GIVEN RECORDS.
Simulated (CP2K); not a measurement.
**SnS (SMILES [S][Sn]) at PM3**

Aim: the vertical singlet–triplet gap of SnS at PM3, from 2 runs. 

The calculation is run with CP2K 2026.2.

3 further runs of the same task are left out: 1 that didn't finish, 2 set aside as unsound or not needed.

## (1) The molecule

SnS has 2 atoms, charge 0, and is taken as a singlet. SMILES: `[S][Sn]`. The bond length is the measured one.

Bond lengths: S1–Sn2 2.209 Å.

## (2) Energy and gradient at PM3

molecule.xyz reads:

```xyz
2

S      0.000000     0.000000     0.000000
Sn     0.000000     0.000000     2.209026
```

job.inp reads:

WORK INSTRUCTION. Every record should be given again exactly.

TASK RESULT.
Simulated (CP2K); not a measurement.
**SnS (SMILES [S][Sn]) at PM3**

Aim: the vertical singlet–triplet gap of SnS at PM3, from 2 runs. 

The calculation is run with CP2K 2026.2.

3 further runs of the same task are left out: 1 that didn't finish, 2 set aside as unsound or not needed.

## (1) The molecule

SnS has 2 atoms, charge 0, and is taken as a singlet. SMILES: `[S][Sn]`. The bond length is the measured one.

Bond lengths: S1–Sn2 2.209 Å.

## (2) Energy and gradient at PM3

molecule.xyz reads:

```xyz
2

S      0.000000     0.000000     0.000000
Sn     0.000000     0.000000     2.209026
```

job.inp reads:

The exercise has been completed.